▶ _Work order_:
When you reach the line containing "(1) -0.6 GPa." in the entries below, start writing out each line exactly, and stop after the line containing "(3) 0.048 eV/Å.".

-------- Given records --------

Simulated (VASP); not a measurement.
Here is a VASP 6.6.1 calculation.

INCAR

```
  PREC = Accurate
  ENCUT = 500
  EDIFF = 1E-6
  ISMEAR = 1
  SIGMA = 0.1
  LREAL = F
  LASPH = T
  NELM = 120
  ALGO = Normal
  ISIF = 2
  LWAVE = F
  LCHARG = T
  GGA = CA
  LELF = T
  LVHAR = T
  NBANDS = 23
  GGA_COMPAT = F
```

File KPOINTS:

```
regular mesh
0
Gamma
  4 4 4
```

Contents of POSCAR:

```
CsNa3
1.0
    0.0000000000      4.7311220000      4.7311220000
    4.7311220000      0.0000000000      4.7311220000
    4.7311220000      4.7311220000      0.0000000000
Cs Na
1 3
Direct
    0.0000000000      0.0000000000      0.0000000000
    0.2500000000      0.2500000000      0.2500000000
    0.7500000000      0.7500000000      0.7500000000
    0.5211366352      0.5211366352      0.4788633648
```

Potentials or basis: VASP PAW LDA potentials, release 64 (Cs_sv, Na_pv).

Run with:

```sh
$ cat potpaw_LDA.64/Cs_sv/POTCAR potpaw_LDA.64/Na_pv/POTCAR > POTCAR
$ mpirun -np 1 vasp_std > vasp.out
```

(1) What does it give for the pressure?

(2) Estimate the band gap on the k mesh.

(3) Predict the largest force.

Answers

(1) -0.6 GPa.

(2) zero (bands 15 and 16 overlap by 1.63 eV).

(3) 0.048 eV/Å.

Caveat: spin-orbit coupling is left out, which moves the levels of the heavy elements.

--------

▶ _Exercise answer_:
(1) -0.6 GPa.

(2) zero (bands 15 and 16 overlap by 1.63 eV).

(3) 0.048 eV/Å.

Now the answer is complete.